▶ _Assignment_
Give every line of the listing word for word, beginning at the first and including the line with "[Hosts, paths, dates, database" as the last.

(Beginning of Provided information)

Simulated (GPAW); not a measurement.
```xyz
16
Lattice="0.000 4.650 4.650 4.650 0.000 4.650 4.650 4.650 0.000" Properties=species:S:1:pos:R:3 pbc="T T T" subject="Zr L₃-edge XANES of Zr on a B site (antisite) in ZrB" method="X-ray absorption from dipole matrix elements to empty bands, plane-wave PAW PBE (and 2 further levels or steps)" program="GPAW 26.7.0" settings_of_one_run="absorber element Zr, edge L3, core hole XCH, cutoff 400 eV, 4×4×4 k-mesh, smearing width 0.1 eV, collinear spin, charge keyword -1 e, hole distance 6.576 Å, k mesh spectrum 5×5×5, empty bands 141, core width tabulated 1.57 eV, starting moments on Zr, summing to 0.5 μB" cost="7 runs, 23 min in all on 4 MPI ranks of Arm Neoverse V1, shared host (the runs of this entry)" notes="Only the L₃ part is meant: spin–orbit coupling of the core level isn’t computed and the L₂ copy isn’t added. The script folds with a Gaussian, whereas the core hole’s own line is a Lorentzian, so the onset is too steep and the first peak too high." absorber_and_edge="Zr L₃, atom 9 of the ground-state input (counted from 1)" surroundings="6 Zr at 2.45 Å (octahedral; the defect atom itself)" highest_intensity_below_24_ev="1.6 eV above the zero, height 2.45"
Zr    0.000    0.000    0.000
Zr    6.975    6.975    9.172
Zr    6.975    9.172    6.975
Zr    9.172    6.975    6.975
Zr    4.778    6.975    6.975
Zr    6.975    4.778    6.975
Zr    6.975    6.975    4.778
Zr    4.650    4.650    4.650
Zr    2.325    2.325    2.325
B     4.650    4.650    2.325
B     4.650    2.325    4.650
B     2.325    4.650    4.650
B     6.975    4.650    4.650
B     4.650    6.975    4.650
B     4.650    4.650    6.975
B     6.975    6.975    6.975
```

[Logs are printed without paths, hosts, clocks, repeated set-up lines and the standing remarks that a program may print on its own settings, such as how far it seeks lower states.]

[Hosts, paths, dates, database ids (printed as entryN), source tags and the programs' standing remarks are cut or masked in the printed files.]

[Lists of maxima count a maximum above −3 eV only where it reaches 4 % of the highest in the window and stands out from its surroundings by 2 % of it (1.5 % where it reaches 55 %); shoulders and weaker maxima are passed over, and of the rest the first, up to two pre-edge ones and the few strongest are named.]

(End of Provided information)

▶ _Exercise solution_
Simulated (GPAW); not a measurement.
```xyz
16
Lattice="0.000 4.650 4.650 4.650 0.000 4.650 4.650 4.650 0.000" Properties=species:S:1:pos:R:3 pbc="T T T" subject="Zr L₃-edge XANES of Zr on a B site (antisite) in ZrB" method="X-ray absorption from dipole matrix elements to empty bands, plane-wave PAW PBE (and 2 further levels or steps)" program="GPAW 26.7.0" settings_of_one_run="absorber element Zr, edge L3, core hole XCH, cutoff 400 eV, 4×4×4 k-mesh, smearing width 0.1 eV, collinear spin, charge keyword -1 e, hole distance 6.576 Å, k mesh spectrum 5×5×5, empty bands 141, core width tabulated 1.57 eV, starting moments on Zr, summing to 0.5 μB" cost="7 runs, 23 min in all on 4 MPI ranks of Arm Neoverse V1, shared host (the runs of this entry)" notes="Only the L₃ part is meant: spin–orbit coupling of the core level isn’t computed and the L₂ copy isn’t added. The script folds with a Gaussian, whereas the core hole’s own line is a Lorentzian, so the onset is too steep and the first peak too high." absorber_and_edge="Zr L₃, atom 9 of the ground-state input (counted from 1)" surroundings="6 Zr at 2.45 Å (octahedral; the defect atom itself)" highest_intensity_below_24_ev="1.6 eV above the zero, height 2.45"
Zr    0.000    0.000    0.000
Zr    6.975    6.975    9.172
Zr    6.975    9.172    6.975
Zr    9.172    6.975    6.975
Zr    4.778    6.975    6.975
Zr    6.975    4.778    6.975
Zr    6.975    6.975    4.778
Zr    4.650    4.650    4.650
Zr    2.325    2.325    2.325
B     4.650    4.650    2.325
B     4.650    2.325    4.650
B     2.325    4.650    4.650
B     6.975    4.650    4.650
B     4.650    6.975    4.650
B     4.650    4.650    6.975
B     6.975    6.975    6.975
```

[Logs are printed without paths, hosts, clocks, repeated set-up lines and the standing remarks that a program may print on its own settings, such as how far it seeks lower states.]

[Hosts, paths, dates, database ids (printed as entryN), source tags and the programs' standing remarks are cut or masked in the printed files.]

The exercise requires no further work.